Required action -
The expected answer is all of the entries, written out exactly.

>>>
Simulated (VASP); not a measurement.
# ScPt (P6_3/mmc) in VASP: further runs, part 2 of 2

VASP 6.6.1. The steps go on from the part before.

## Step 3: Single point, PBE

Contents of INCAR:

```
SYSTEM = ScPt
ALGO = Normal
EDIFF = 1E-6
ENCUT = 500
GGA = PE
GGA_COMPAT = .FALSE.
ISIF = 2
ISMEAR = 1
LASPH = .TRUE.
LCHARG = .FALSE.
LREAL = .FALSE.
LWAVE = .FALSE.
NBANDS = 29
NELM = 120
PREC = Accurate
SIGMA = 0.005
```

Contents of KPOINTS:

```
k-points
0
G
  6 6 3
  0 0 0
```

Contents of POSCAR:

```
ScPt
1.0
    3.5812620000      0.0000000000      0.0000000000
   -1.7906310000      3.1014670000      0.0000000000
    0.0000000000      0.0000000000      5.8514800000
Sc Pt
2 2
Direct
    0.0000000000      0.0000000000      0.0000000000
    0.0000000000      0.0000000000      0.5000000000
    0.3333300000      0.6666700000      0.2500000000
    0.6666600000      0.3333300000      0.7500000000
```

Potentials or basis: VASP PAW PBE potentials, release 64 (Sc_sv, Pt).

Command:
<<<

Expected answer -
Simulated (VASP); not a measurement.
# ScPt (P6_3/mmc) in VASP: further runs, part 2 of 2

VASP 6.6.1. The steps go on from the part before.

## Step 3: Single point, PBE

Contents of INCAR:

```
SYSTEM = ScPt
ALGO = Normal
EDIFF = 1E-6
ENCUT = 500
GGA = PE
GGA_COMPAT = .FALSE.
ISIF = 2
ISMEAR = 1
LASPH = .TRUE.
LCHARG = .FALSE.
LREAL = .FALSE.
LWAVE = .FALSE.
NBANDS = 29
NELM = 120
PREC = Accurate
SIGMA = 0.005
```

Contents of KPOINTS:

```
k-points
0
G
  6 6 3
  0 0 0
```

Contents of POSCAR:

```
ScPt
1.0
    3.5812620000      0.0000000000      0.0000000000
   -1.7906310000      3.1014670000      0.0000000000
    0.0000000000      0.0000000000      5.8514800000
Sc Pt
2 2
Direct
    0.0000000000      0.0000000000      0.0000000000
    0.0000000000      0.0000000000      0.5000000000
    0.3333300000      0.6666700000      0.2500000000
    0.6666600000      0.3333300000      0.7500000000
```

Potentials or basis: VASP PAW PBE potentials, release 64 (Sc_sv, Pt).

Command:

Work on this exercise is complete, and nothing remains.